********

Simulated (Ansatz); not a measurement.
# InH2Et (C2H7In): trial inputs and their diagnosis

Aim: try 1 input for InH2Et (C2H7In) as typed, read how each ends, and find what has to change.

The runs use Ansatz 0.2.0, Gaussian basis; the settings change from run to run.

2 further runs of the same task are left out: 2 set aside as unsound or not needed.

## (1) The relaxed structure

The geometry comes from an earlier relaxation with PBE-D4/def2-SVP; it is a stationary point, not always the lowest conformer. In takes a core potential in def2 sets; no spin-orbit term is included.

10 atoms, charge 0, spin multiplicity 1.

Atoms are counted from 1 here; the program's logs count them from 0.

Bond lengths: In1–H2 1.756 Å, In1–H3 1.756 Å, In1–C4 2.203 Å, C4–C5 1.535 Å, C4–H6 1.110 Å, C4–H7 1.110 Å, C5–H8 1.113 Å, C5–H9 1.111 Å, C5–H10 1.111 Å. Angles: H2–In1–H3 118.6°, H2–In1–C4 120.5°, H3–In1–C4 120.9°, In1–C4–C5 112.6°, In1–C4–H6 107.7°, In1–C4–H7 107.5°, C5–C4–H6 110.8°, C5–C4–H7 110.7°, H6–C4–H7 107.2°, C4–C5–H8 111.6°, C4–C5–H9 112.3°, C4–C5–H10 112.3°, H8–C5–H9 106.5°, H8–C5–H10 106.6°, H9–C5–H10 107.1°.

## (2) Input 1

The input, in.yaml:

********

> _Exercise_
Print the material word for word, with nothing left out.

> _Task solution_
Simulated (Ansatz); not a measurement.
# InH2Et (C2H7In): trial inputs and their diagnosis

Aim: try 1 input for InH2Et (C2H7In) as typed, read how each ends, and find what has to change.

The runs use Ansatz 0.2.0, Gaussian basis; the settings change from run to run.

2 further runs of the same task are left out: 2 set aside as unsound or not needed.

## (1) The relaxed structure

The geometry comes from an earlier relaxation with PBE-D4/def2-SVP; it is a stationary point, not always the lowest conformer. In takes a core potential in def2 sets; no spin-orbit term is included.

10 atoms, charge 0, spin multiplicity 1.

Atoms are counted from 1 here; the program's logs count them from 0.

Bond lengths: In1–H2 1.756 Å, In1–H3 1.756 Å, In1–C4 2.203 Å, C4–C5 1.535 Å, C4–H6 1.110 Å, C4–H7 1.110 Å, C5–H8 1.113 Å, C5–H9 1.111 Å, C5–H10 1.111 Å. Angles: H2–In1–H3 118.6°, H2–In1–C4 120.5°, H3–In1–C4 120.9°, In1–C4–C5 112.6°, In1–C4–H6 107.7°, In1–C4–H7 107.5°, C5–C4–H6 110.8°, C5–C4–H7 110.7°, H6–C4–H7 107.2°, C4–C5–H8 111.6°, C4–C5–H9 112.3°, C4–C5–H10 112.3°, H8–C5–H9 106.5°, H8–C5–H10 106.6°, H9–C5–H10 107.1°.

## (2) Input 1

The input, in.yaml:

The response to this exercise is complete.